- _REQUIREMENT_
Please copy exactly the lines from the top of the data through the line containing "CH6B2O has 10", and nothing else.

- _RECORD EXCERPTS_
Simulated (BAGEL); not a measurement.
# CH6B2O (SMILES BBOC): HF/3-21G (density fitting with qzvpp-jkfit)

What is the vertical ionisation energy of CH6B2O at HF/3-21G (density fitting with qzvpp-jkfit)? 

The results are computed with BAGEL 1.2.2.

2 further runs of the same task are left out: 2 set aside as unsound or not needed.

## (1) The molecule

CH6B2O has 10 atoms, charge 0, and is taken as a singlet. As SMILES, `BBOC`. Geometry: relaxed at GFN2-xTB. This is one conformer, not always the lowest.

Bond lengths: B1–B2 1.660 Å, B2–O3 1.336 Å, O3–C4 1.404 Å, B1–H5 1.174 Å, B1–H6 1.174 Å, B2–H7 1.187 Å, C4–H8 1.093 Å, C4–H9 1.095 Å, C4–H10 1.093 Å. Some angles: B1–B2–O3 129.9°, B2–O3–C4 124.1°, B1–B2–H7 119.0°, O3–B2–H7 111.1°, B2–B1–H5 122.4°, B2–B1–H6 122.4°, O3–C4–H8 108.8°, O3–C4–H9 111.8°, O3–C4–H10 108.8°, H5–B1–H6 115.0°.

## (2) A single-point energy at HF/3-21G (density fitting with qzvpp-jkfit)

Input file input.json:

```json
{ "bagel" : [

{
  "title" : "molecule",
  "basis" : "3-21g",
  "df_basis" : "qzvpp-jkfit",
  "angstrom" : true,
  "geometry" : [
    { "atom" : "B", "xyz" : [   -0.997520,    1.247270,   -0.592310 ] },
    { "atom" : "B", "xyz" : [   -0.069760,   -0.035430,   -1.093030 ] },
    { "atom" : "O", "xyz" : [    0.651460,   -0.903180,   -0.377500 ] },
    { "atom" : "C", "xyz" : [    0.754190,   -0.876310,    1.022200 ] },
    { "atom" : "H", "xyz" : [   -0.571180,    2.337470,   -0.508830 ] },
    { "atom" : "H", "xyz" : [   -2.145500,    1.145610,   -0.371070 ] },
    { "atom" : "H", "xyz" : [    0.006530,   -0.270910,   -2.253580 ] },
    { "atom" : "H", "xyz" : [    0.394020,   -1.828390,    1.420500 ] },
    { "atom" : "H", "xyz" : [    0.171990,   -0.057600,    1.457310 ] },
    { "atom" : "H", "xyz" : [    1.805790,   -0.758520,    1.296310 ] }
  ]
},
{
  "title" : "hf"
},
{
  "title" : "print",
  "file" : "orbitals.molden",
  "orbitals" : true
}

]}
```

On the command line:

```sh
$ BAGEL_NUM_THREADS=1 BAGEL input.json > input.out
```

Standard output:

- _EXERCISE ANSWER_
Simulated (BAGEL); not a measurement.
# CH6B2O (SMILES BBOC): HF/3-21G (density fitting with qzvpp-jkfit)

What is the vertical ionisation energy of CH6B2O at HF/3-21G (density fitting with qzvpp-jkfit)? 

The results are computed with BAGEL 1.2.2.

2 further runs of the same task are left out: 2 set aside as unsound or not needed.

## (1) The molecule

CH6B2O has 10 atoms, charge 0, and is taken as a singlet. As SMILES, `BBOC`. Geometry: relaxed at GFN2-xTB. This is one conformer, not always the lowest.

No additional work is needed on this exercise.